From the first line onward, reproduce the records exactly; the final line to include is the one holding "(4) Co +1.62; Na +0.00; O +0.40 μB.".

>>>
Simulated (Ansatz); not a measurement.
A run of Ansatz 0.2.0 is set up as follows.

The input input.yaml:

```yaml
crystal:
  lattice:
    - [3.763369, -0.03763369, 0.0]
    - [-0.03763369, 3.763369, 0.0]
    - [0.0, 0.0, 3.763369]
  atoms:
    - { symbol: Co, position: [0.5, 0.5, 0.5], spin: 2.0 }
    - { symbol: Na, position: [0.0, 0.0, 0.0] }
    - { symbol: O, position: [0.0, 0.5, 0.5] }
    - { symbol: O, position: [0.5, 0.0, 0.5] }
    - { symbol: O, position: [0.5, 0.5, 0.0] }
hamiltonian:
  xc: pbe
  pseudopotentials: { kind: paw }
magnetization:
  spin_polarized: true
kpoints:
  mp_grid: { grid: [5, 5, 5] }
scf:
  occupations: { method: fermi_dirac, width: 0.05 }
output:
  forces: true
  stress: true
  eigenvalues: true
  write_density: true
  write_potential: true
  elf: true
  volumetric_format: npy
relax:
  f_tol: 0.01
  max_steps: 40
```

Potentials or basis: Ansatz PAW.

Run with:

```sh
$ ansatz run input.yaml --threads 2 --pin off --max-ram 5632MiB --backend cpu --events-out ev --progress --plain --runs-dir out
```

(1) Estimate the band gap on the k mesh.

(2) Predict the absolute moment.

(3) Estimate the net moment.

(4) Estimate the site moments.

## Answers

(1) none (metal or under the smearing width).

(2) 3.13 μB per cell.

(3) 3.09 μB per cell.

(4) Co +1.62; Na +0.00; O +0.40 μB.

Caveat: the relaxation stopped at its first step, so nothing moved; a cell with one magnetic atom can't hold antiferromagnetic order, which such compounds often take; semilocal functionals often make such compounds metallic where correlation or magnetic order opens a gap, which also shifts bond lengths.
<<<

Exercise response:
Simulated (Ansatz); not a measurement.
A run of Ansatz 0.2.0 is set up as follows.

The input input.yaml:

```yaml
crystal:
  lattice:
    - [3.763369, -0.03763369, 0.0]
    - [-0.03763369, 3.763369, 0.0]
    - [0.0, 0.0, 3.763369]
  atoms:
    - { symbol: Co, position: [0.5, 0.5, 0.5], spin: 2.0 }
    - { symbol: Na, position: [0.0, 0.0, 0.0] }
    - { symbol: O, position: [0.0, 0.5, 0.5] }
    - { symbol: O, position: [0.5, 0.0, 0.5] }
    - { symbol: O, position: [0.5, 0.5, 0.0] }
hamiltonian:
  xc: pbe
  pseudopotentials: { kind: paw }
magnetization:
  spin_polarized: true
kpoints:
  mp_grid: { grid: [5, 5, 5] }
scf:
  occupations: { method: fermi_dirac, width: 0.05 }
output:
  forces: true
  stress: true
  eigenvalues: true
  write_density: true
  write_potential: true
  elf: true
  volumetric_format: npy
relax:
  f_tol: 0.01
  max_steps: 40
```

Potentials or basis: Ansatz PAW.

Run with:

```sh
$ ansatz run input.yaml --threads 2 --pin off --max-ram 5632MiB --backend cpu --events-out ev --progress --plain --runs-dir out
```

(1) Estimate the band gap on the k mesh.

(2) Predict the absolute moment.

(3) Estimate the net moment.

(4) Estimate the site moments.

## Answers

(1) none (metal or under the smearing width).

(2) 3.13 μB per cell.

(3) 3.09 μB per cell.

(4) Co +1.62; Na +0.00; O +0.40 μB.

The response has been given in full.